- WORK INSTRUCTION -
Transcribe the material from its first line onward, ending with the line that contains "Aim: change settings" and adding nothing beyond it.

- INFORMATION SHOWN -
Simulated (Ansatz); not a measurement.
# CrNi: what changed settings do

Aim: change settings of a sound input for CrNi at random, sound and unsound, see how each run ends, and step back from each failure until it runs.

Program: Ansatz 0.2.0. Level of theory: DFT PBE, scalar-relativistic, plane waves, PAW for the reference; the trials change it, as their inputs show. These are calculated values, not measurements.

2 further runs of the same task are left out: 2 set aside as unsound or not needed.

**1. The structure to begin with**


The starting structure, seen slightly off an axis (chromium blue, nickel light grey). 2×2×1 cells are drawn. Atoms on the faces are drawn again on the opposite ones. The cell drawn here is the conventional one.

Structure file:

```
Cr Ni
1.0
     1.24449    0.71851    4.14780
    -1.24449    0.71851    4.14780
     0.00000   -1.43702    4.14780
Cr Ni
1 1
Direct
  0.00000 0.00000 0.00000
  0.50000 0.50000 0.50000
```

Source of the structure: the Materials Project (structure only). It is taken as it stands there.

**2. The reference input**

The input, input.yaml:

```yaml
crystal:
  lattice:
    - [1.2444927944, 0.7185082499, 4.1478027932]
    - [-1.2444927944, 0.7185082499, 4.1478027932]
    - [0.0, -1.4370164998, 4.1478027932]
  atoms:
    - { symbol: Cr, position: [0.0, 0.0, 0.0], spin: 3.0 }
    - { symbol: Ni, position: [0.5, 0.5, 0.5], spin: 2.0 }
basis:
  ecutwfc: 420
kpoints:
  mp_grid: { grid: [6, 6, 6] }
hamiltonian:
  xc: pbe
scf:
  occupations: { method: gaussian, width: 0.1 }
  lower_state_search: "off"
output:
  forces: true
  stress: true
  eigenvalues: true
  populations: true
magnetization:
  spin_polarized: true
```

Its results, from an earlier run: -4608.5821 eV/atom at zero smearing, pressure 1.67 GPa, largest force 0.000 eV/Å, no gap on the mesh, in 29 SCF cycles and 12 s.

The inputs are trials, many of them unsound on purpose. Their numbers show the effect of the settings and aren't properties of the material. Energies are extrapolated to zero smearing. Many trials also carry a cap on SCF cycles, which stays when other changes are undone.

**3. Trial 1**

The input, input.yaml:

- ANSWER AREA -
Simulated (Ansatz); not a measurement.
# CrNi: what changed settings do

Aim: change settings of a sound input for CrNi at random, sound and unsound, see how each run ends, and step back from each failure until it runs.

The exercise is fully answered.